SOURCE MATERIAL
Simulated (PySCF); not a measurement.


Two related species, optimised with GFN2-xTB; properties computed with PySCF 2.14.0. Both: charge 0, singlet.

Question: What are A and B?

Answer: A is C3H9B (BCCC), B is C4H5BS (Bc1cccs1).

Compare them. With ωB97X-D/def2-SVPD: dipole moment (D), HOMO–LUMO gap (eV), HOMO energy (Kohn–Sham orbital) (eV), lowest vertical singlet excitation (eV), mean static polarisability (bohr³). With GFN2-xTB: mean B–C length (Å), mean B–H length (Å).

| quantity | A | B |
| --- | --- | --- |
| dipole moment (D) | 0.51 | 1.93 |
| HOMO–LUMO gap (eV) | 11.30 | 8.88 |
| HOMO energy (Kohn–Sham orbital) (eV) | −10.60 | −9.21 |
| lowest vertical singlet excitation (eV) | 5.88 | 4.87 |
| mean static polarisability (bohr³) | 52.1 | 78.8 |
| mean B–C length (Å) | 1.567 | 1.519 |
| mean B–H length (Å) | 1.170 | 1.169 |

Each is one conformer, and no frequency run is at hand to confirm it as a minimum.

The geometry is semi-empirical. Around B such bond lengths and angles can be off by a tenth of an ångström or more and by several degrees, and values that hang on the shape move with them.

WORK ITEM
For this exercise, retype each entry from above exactly as it stands.

RESPONSE BOX
Simulated (PySCF); not a measurement.


Two related species, optimised with GFN2-xTB; properties computed with PySCF 2.14.0. Both: charge 0, singlet.

Question: What are A and B?

Answer: A is C3H9B (BCCC), B is C4H5BS (Bc1cccs1).

Compare them. With ωB97X-D/def2-SVPD: dipole moment (D), HOMO–LUMO gap (eV), HOMO energy (Kohn–Sham orbital) (eV), lowest vertical singlet excitation (eV), mean static polarisability (bohr³). With GFN2-xTB: mean B–C length (Å), mean B–H length (Å).

| quantity | A | B |
| --- | --- | --- |
| dipole moment (D) | 0.51 | 1.93 |
| HOMO–LUMO gap (eV) | 11.30 | 8.88 |
| HOMO energy (Kohn–Sham orbital) (eV) | −10.60 | −9.21 |
| lowest vertical singlet excitation (eV) | 5.88 | 4.87 |
| mean static polarisability (bohr³) | 52.1 | 78.8 |
| mean B–C length (Å) | 1.567 | 1.519 |
| mean B–H length (Å) | 1.170 | 1.169 |

Each is one conformer, and no frequency run is at hand to confirm it as a minimum.

The geometry is semi-empirical. Around B such bond lengths and angles can be off by a tenth of an ångström or more and by several degrees, and values that hang on the shape move with them.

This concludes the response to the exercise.